▸ Assignment: Nothing in the records should change; write them all out again.

▸ Dataset entries:
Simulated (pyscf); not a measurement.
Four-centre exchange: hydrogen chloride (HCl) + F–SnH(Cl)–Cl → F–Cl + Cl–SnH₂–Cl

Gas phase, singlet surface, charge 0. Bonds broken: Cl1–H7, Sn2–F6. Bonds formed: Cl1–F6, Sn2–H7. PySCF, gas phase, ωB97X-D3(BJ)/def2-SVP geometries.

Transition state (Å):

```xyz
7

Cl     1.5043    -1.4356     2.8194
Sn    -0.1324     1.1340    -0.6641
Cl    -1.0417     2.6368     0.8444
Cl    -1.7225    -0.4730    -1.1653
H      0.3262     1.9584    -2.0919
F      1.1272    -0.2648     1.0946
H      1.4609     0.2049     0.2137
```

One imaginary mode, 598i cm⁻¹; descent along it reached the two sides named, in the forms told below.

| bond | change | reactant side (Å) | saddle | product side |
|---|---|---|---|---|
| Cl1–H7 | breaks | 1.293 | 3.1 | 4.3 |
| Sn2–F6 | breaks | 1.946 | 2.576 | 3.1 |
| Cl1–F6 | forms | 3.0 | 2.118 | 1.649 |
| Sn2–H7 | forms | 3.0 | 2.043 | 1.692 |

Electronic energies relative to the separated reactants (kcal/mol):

▸ Result:
Simulated (pyscf); not a measurement.
Four-centre exchange: hydrogen chloride (HCl) + F–SnH(Cl)–Cl → F–Cl + Cl–SnH₂–Cl

Gas phase, singlet surface, charge 0. Bonds broken: Cl1–H7, Sn2–F6. Bonds formed: Cl1–F6, Sn2–H7. PySCF, gas phase, ωB97X-D3(BJ)/def2-SVP geometries.

Transition state (Å):

```xyz
7

Cl     1.5043    -1.4356     2.8194
Sn    -0.1324     1.1340    -0.6641
Cl    -1.0417     2.6368     0.8444
Cl    -1.7225    -0.4730    -1.1653
H      0.3262     1.9584    -2.0919
F      1.1272    -0.2648     1.0946
H      1.4609     0.2049     0.2137
```

One imaginary mode, 598i cm⁻¹; descent along it reached the two sides named, in the forms told below.

| bond | change | reactant side (Å) | saddle | product side |
|---|---|---|---|---|
| Cl1–H7 | breaks | 1.293 | 3.1 | 4.3 |
| Sn2–F6 | breaks | 1.946 | 2.576 | 3.1 |
| Cl1–F6 | forms | 3.0 | 2.118 | 1.649 |
| Sn2–H7 | forms | 3.0 | 2.043 | 1.692 |

Electronic energies relative to the separated reactants (kcal/mol):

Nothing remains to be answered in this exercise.